ASSIGNMENT => Output the opening lines of the records exactly. End with the line that contains "### Step 1. The part Mg alone".

★ ★ ★

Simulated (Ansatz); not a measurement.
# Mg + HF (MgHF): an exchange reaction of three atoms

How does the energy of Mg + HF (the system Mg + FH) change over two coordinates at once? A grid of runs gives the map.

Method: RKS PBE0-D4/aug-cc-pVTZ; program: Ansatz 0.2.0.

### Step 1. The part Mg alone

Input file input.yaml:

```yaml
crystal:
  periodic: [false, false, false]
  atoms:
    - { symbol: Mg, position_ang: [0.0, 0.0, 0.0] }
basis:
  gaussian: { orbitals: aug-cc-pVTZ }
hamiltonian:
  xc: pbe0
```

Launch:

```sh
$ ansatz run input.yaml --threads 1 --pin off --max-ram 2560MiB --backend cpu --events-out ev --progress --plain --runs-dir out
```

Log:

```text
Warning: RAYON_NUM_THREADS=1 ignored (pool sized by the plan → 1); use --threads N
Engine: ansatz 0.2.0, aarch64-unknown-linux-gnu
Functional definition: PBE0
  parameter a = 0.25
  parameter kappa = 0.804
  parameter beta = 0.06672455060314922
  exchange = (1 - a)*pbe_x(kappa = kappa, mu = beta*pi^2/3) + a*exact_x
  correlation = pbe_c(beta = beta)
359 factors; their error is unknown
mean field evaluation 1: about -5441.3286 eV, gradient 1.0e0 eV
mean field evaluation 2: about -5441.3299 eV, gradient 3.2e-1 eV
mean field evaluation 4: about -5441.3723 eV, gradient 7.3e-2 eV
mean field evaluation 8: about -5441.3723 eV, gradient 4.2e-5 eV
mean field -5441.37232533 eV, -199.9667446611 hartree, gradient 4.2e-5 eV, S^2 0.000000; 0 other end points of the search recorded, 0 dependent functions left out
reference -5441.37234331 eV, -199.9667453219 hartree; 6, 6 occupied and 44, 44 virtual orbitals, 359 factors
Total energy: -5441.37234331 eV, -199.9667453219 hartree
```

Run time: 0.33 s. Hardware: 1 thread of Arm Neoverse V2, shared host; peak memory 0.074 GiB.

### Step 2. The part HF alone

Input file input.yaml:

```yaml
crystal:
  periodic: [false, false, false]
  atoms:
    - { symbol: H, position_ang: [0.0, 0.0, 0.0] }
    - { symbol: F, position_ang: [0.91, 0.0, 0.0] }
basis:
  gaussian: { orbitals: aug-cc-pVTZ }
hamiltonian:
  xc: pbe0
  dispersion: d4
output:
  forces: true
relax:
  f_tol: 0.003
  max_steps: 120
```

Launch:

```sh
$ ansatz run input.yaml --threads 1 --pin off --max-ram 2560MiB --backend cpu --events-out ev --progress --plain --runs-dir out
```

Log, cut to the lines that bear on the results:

★ ★ ★

WRITTEN RESPONSE =>
Simulated (Ansatz); not a measurement.
# Mg + HF (MgHF): an exchange reaction of three atoms

How does the energy of Mg + HF (the system Mg + FH) change over two coordinates at once? A grid of runs gives the map.

Method: RKS PBE0-D4/aug-cc-pVTZ; program: Ansatz 0.2.0.

### Step 1. The part Mg alone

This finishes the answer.